################
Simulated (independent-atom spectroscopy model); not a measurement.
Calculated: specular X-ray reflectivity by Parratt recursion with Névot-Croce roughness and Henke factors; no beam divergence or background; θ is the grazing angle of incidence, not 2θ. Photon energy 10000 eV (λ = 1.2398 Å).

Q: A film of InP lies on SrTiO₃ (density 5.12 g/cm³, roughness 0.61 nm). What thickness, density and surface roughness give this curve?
################

*Work order:* Output the material in full, matching it word for word.

*Reply:*
Simulated (independent-atom spectroscopy model); not a measurement.
Calculated: specular X-ray reflectivity by Parratt recursion with Névot-Croce roughness and Henke factors; no beam divergence or background; θ is the grazing angle of incidence, not 2θ. Photon energy 10000 eV (λ = 1.2398 Å).

Q: A film of InP lies on SrTiO₃ (density 5.12 g/cm³, roughness 0.61 nm). What thickness, density and surface roughness give this curve?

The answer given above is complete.